BEGIN Supplied material

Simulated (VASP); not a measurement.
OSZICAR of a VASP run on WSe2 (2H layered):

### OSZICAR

END Supplied material

Every single record is to be set down again, unaltered.

Simulated (VASP); not a measurement.
OSZICAR of a VASP run on WSe2 (2H layered):

### OSZICAR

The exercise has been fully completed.